++++++

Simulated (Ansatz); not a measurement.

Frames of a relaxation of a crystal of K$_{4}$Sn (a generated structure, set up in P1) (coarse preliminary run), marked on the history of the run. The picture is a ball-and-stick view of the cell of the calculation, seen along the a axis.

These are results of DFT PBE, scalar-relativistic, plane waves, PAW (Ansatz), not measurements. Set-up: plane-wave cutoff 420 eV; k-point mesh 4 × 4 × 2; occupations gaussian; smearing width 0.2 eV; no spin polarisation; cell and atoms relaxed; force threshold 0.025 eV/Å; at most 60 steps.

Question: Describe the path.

++++++

**WORK TASK:**
With no line skipped, output the listing in full.

**EXERCISE RESPONSE:**
Simulated (Ansatz); not a measurement.

Frames of a relaxation of a crystal of K$_{4}$Sn (a generated structure, set up in P1) (coarse preliminary run), marked on the history of the run. The picture is a ball-and-stick view of the cell of the calculation, seen along the a axis.

These are results of DFT PBE, scalar-relativistic, plane waves, PAW (Ansatz), not measurements. Set-up: plane-wave cutoff 420 eV; k-point mesh 4 × 4 × 2; occupations gaussian; smearing width 0.2 eV; no spin polarisation; cell and atoms relaxed; force threshold 0.025 eV/Å; at most 60 steps.

Question: Describe the path.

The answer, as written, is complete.